### Data extract
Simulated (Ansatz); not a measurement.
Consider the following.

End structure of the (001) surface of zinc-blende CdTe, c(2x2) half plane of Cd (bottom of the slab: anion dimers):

### Work instruction
All entries shown above should be duplicated without a single difference.

### Exercise output
Simulated (Ansatz); not a measurement.
Consider the following.

End structure of the (001) surface of zinc-blende CdTe, c(2x2) half plane of Cd (bottom of the slab: anion dimers):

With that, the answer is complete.